» Work instruction:
Please print all of the entries, matching them exactly.

################
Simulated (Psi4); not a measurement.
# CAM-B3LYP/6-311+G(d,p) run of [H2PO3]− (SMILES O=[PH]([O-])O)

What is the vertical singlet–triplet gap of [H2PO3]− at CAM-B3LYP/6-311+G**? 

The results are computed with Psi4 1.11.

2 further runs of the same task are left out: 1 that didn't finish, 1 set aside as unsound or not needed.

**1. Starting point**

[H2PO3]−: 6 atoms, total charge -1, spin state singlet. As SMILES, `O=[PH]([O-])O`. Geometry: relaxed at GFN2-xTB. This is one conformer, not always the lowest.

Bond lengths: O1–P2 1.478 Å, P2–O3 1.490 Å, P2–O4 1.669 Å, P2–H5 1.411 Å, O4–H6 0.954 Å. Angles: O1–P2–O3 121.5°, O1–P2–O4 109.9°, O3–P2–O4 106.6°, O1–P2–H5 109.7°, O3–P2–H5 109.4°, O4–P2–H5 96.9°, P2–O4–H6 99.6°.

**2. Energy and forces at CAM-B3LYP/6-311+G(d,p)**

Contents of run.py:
################

» Answer section:
Simulated (Psi4); not a measurement.
# CAM-B3LYP/6-311+G(d,p) run of [H2PO3]− (SMILES O=[PH]([O-])O)

What is the vertical singlet–triplet gap of [H2PO3]− at CAM-B3LYP/6-311+G**? 

The results are computed with Psi4 1.11.

2 further runs of the same task are left out: 1 that didn't finish, 1 set aside as unsound or not needed.

**1. Starting point**

[H2PO3]−: 6 atoms, total charge -1, spin state singlet. As SMILES, `O=[PH]([O-])O`. Geometry: relaxed at GFN2-xTB. This is one conformer, not always the lowest.

Bond lengths: O1–P2 1.478 Å, P2–O3 1.490 Å, P2–O4 1.669 Å, P2–H5 1.411 Å, O4–H6 0.954 Å. Angles: O1–P2–O3 121.5°, O1–P2–O4 109.9°, O3–P2–O4 106.6°, O1–P2–H5 109.7°, O3–P2–H5 109.4°, O4–P2–H5 96.9°, P2–O4–H6 99.6°.

**2. Energy and forces at CAM-B3LYP/6-311+G(d,p)**

Contents of run.py:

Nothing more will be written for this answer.